__DATA EXTRACT__.
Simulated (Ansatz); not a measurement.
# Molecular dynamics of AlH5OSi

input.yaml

__BRIEF__. Restate the material exactly as given.

__WORKED SOLUTION__.
Simulated (Ansatz); not a measurement.
# Molecular dynamics of AlH5OSi

input.yaml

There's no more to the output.